Data for review:

++++++++

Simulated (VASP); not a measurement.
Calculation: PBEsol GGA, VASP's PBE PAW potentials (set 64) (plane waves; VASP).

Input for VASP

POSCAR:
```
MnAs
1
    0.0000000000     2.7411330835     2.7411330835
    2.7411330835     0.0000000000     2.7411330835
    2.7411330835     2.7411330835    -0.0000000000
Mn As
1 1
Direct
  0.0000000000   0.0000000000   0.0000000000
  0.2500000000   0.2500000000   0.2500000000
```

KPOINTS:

++++++++

Work request: Exactly as written above, set down the whole listing again.

Written solution:
Simulated (VASP); not a measurement.
Calculation: PBEsol GGA, VASP's PBE PAW potentials (set 64) (plane waves; VASP).

Input for VASP

POSCAR:
```
MnAs
1
    0.0000000000     2.7411330835     2.7411330835
    2.7411330835     0.0000000000     2.7411330835
    2.7411330835     2.7411330835    -0.0000000000
Mn As
1 1
Direct
  0.0000000000   0.0000000000   0.0000000000
  0.2500000000   0.2500000000   0.2500000000
```

KPOINTS:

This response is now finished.